# WORK REQUEST
The answer should contain every record below, output exactly.

______

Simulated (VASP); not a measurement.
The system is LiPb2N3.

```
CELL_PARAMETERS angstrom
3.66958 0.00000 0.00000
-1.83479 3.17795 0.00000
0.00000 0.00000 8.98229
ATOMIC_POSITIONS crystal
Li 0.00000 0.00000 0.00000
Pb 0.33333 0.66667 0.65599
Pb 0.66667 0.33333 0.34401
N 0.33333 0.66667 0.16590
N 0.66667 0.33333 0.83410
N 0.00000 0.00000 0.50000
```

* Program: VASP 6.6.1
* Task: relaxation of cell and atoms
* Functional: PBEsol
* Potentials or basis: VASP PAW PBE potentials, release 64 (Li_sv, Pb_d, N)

______

# SOLUTION
Simulated (VASP); not a measurement.
The system is LiPb2N3.

```
CELL_PARAMETERS angstrom
3.66958 0.00000 0.00000
-1.83479 3.17795 0.00000
0.00000 0.00000 8.98229
ATOMIC_POSITIONS crystal
Li 0.00000 0.00000 0.00000
Pb 0.33333 0.66667 0.65599
Pb 0.66667 0.33333 0.34401
N 0.33333 0.66667 0.16590
N 0.66667 0.33333 0.83410
N 0.00000 0.00000 0.50000
```

* Program: VASP 6.6.1
* Task: relaxation of cell and atoms
* Functional: PBEsol
* Potentials or basis: VASP PAW PBE potentials, release 64 (Li_sv, Pb_d, N)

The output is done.